Data
# # # # #

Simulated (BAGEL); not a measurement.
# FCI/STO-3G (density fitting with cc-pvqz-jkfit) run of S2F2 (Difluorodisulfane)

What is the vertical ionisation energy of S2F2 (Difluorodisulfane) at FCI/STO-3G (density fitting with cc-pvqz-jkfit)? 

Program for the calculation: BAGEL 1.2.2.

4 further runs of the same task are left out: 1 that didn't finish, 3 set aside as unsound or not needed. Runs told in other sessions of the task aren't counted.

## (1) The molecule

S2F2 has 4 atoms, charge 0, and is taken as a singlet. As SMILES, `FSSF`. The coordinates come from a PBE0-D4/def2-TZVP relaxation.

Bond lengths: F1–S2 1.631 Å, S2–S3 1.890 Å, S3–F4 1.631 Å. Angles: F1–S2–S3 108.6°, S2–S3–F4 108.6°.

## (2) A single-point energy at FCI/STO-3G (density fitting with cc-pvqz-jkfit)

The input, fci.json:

# # # # #

The response has to match the records above word for word.

Your response
Simulated (BAGEL); not a measurement.
# FCI/STO-3G (density fitting with cc-pvqz-jkfit) run of S2F2 (Difluorodisulfane)

What is the vertical ionisation energy of S2F2 (Difluorodisulfane) at FCI/STO-3G (density fitting with cc-pvqz-jkfit)? 

Program for the calculation: BAGEL 1.2.2.

4 further runs of the same task are left out: 1 that didn't finish, 3 set aside as unsound or not needed. Runs told in other sessions of the task aren't counted.

## (1) The molecule

S2F2 has 4 atoms, charge 0, and is taken as a singlet. As SMILES, `FSSF`. The coordinates come from a PBE0-D4/def2-TZVP relaxation.

Bond lengths: F1–S2 1.631 Å, S2–S3 1.890 Å, S3–F4 1.631 Å. Angles: F1–S2–S3 108.6°, S2–S3–F4 108.6°.

## (2) A single-point energy at FCI/STO-3G (density fitting with cc-pvqz-jkfit)

The input, fci.json:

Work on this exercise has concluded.